Requirement: Return only the lines from the top of the material through the line marked by "- Total energies", unaltered.

***** Material supplied
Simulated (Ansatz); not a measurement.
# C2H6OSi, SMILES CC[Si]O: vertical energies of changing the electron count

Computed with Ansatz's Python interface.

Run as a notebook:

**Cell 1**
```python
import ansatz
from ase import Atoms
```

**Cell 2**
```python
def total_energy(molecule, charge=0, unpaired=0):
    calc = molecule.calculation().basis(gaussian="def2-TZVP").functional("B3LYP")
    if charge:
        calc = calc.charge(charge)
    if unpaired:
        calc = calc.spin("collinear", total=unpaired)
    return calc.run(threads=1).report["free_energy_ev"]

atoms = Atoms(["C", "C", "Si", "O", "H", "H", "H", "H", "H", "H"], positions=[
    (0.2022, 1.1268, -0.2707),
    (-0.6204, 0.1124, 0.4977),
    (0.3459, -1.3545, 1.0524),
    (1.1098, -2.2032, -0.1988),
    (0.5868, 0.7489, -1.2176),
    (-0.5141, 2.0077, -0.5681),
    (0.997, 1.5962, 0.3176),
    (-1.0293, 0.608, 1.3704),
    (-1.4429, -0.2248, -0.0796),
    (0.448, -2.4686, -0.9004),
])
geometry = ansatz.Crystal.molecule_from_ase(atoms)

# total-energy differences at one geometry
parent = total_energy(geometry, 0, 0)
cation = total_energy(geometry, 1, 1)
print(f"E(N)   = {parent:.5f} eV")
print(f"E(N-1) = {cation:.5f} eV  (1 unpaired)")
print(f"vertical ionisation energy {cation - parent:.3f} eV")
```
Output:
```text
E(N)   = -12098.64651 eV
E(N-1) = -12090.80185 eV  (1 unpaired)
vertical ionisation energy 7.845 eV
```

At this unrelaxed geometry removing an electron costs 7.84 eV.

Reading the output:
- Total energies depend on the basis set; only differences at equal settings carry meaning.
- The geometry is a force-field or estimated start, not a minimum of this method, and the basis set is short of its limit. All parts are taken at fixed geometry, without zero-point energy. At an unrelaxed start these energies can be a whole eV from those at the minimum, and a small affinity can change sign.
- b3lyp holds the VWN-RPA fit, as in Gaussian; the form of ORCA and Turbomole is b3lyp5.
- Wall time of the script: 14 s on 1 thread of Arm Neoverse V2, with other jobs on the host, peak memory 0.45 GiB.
**********

Task output:
Simulated (Ansatz); not a measurement.
# C2H6OSi, SMILES CC[Si]O: vertical energies of changing the electron count

Computed with Ansatz's Python interface.

Run as a notebook:

**Cell 1**
```python
import ansatz
from ase import Atoms
```

**Cell 2**
```python
def total_energy(molecule, charge=0, unpaired=0):
    calc = molecule.calculation().basis(gaussian="def2-TZVP").functional("B3LYP")
    if charge:
        calc = calc.charge(charge)
    if unpaired:
        calc = calc.spin("collinear", total=unpaired)
    return calc.run(threads=1).report["free_energy_ev"]

atoms = Atoms(["C", "C", "Si", "O", "H", "H", "H", "H", "H", "H"], positions=[
    (0.2022, 1.1268, -0.2707),
    (-0.6204, 0.1124, 0.4977),
    (0.3459, -1.3545, 1.0524),
    (1.1098, -2.2032, -0.1988),
    (0.5868, 0.7489, -1.2176),
    (-0.5141, 2.0077, -0.5681),
    (0.997, 1.5962, 0.3176),
    (-1.0293, 0.608, 1.3704),
    (-1.4429, -0.2248, -0.0796),
    (0.448, -2.4686, -0.9004),
])
geometry = ansatz.Crystal.molecule_from_ase(atoms)

# total-energy differences at one geometry
parent = total_energy(geometry, 0, 0)
cation = total_energy(geometry, 1, 1)
print(f"E(N)   = {parent:.5f} eV")
print(f"E(N-1) = {cation:.5f} eV  (1 unpaired)")
print(f"vertical ionisation energy {cation - parent:.3f} eV")
```
Output:
```text
E(N)   = -12098.64651 eV
E(N-1) = -12090.80185 eV  (1 unpaired)
vertical ionisation energy 7.845 eV
```

At this unrelaxed geometry removing an electron costs 7.84 eV.

Reading the output:
- Total energies depend on the basis set; only differences at equal settings carry meaning.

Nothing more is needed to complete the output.